BEGIN
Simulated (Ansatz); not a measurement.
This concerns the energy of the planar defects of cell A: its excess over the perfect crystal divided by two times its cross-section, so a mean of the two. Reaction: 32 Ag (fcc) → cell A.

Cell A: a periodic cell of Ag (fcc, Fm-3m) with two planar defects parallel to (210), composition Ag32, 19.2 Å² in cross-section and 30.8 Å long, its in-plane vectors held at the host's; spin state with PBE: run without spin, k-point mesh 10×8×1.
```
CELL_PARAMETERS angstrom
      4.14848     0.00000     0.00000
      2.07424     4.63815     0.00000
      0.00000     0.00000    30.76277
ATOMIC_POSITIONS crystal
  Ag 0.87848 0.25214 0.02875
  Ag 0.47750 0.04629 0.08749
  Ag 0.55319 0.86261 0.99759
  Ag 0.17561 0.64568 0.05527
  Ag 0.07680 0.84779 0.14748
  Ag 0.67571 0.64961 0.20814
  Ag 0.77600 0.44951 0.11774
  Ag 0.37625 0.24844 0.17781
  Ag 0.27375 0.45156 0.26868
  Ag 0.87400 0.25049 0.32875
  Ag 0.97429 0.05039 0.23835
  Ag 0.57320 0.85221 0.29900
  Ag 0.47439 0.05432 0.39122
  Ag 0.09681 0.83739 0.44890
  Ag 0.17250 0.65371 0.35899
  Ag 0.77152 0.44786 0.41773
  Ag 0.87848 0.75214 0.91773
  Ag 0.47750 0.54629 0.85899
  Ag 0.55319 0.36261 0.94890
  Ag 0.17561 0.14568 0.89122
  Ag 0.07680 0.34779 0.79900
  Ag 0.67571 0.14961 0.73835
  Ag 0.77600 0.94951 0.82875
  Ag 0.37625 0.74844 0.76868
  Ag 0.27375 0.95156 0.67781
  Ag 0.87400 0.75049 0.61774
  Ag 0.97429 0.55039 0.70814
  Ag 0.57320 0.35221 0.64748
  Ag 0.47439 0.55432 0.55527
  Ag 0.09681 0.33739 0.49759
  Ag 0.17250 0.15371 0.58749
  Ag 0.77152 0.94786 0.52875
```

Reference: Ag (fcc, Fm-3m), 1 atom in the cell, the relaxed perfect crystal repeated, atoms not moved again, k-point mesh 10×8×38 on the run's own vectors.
END

◆ **Work order**: Looking at the material above, please copy exactly every line from its first line through the line containing "This concerns the", with both ends included and nothing else.

◆ **Exercise solution**:
Simulated (Ansatz); not a measurement.
This concerns the energy of the planar defects of cell A: its excess over the perfect crystal divided by two times its cross-section, so a mean of the two. Reaction: 32 Ag (fcc) → cell A.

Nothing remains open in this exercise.